**Work instruction:** Set down exactly the lines of the listing below, please, beginning with the first and ending with the line that holds "Cd_Se in zinc-blende".

**Dataset:**
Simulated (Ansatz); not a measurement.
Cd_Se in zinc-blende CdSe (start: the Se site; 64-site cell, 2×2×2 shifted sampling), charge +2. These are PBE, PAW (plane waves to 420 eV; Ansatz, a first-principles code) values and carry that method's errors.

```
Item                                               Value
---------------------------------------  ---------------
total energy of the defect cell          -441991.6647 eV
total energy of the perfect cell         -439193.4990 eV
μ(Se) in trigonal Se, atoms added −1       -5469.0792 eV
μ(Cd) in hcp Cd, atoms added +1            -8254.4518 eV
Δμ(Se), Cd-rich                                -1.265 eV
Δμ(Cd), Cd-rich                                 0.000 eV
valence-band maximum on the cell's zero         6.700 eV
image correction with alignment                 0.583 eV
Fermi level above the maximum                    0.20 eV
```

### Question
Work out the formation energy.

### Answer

**Response box:**
Simulated (Ansatz); not a measurement.
Cd_Se in zinc-blende CdSe (start: the Se site; 64-site cell, 2×2×2 shifted sampling), charge +2. These are PBE, PAW (plane waves to 420 eV; Ansatz, a first-principles code) values and carry that method's errors.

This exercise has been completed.